**ACTIVITY**
Here are some records. Repeat them all exactly.

**DATA EXCERPTS**
↓↓↓

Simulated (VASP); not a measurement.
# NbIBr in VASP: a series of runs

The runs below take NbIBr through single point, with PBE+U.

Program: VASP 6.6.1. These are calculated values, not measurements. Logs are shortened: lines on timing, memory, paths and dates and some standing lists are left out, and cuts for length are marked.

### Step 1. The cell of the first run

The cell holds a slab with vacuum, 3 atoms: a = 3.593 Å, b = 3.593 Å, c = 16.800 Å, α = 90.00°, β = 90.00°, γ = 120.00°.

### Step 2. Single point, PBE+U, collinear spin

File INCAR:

↑↑↑

**REPLY**
Simulated (VASP); not a measurement.
# NbIBr in VASP: a series of runs

The runs below take NbIBr through single point, with PBE+U.

Program: VASP 6.6.1. These are calculated values, not measurements. Logs are shortened: lines on timing, memory, paths and dates and some standing lists are left out, and cuts for length are marked.

### Step 1. The cell of the first run

The cell holds a slab with vacuum, 3 atoms: a = 3.593 Å, b = 3.593 Å, c = 16.800 Å, α = 90.00°, β = 90.00°, γ = 120.00°.

### Step 2. Single point, PBE+U, collinear spin

File INCAR:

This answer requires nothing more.